### LISTED ENTRIES
<<<<

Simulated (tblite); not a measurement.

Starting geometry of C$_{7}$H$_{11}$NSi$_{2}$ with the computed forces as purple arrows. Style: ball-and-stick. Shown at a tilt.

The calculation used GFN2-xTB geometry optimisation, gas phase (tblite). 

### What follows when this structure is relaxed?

>>>>

### REQUIREMENT
Reprint the whole listing above exactly.

### EXERCISE OUTPUT
Simulated (tblite); not a measurement.

Starting geometry of C$_{7}$H$_{11}$NSi$_{2}$ with the computed forces as purple arrows. Style: ball-and-stick. Shown at a tilt.

The calculation used GFN2-xTB geometry optimisation, gas phase (tblite). 

### What follows when this structure is relaxed?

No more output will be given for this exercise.